Exercise data:
════════════════

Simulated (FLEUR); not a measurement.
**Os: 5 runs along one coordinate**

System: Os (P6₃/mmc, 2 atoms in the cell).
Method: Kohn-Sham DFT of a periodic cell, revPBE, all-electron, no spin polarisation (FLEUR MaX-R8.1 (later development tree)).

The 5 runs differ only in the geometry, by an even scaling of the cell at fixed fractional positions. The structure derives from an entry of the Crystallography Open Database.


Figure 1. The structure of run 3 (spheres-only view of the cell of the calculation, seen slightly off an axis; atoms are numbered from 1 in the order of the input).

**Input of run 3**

════════════════

Required action: Repeat the listing exactly.

Problem solution:
Simulated (FLEUR); not a measurement.
**Os: 5 runs along one coordinate**

System: Os (P6₃/mmc, 2 atoms in the cell).
Method: Kohn-Sham DFT of a periodic cell, revPBE, all-electron, no spin polarisation (FLEUR MaX-R8.1 (later development tree)).

The 5 runs differ only in the geometry, by an even scaling of the cell at fixed fractional positions. The structure derives from an entry of the Crystallography Open Database.


Figure 1. The structure of run 3 (spheres-only view of the cell of the calculation, seen slightly off an axis; atoms are numbered from 1 in the order of the input).

**Input of run 3**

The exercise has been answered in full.